**Provided information**
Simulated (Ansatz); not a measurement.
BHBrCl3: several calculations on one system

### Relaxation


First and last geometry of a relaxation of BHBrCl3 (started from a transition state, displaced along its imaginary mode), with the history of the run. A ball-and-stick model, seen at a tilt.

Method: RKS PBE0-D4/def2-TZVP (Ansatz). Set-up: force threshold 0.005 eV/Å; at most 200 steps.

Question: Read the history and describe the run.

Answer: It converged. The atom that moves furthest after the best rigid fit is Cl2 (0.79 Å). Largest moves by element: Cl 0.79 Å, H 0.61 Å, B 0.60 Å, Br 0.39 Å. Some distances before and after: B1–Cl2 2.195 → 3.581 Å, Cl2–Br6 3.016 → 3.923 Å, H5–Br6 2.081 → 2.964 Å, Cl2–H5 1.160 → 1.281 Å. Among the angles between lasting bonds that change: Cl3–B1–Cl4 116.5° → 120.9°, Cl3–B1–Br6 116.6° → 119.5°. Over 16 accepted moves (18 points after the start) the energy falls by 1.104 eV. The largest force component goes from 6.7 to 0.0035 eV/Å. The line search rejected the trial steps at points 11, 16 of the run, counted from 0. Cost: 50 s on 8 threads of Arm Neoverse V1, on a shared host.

**Work order**
Word for word, return the entire listing above.

**Response box**
Simulated (Ansatz); not a measurement.
BHBrCl3: several calculations on one system

### Relaxation


First and last geometry of a relaxation of BHBrCl3 (started from a transition state, displaced along its imaginary mode), with the history of the run. A ball-and-stick model, seen at a tilt.

Method: RKS PBE0-D4/def2-TZVP (Ansatz). Set-up: force threshold 0.005 eV/Å; at most 200 steps.

Question: Read the history and describe the run.

Answer: It converged. The atom that moves furthest after the best rigid fit is Cl2 (0.79 Å). Largest moves by element: Cl 0.79 Å, H 0.61 Å, B 0.60 Å, Br 0.39 Å. Some distances before and after: B1–Cl2 2.195 → 3.581 Å, Cl2–Br6 3.016 → 3.923 Å, H5–Br6 2.081 → 2.964 Å, Cl2–H5 1.160 → 1.281 Å. Among the angles between lasting bonds that change: Cl3–B1–Cl4 116.5° → 120.9°, Cl3–B1–Br6 116.6° → 119.5°. Over 16 accepted moves (18 points after the start) the energy falls by 1.104 eV. The largest force component goes from 6.7 to 0.0035 eV/Å. The line search rejected the trial steps at points 11, 16 of the run, counted from 0. Cost: 50 s on 8 threads of Arm Neoverse V1, on a shared host.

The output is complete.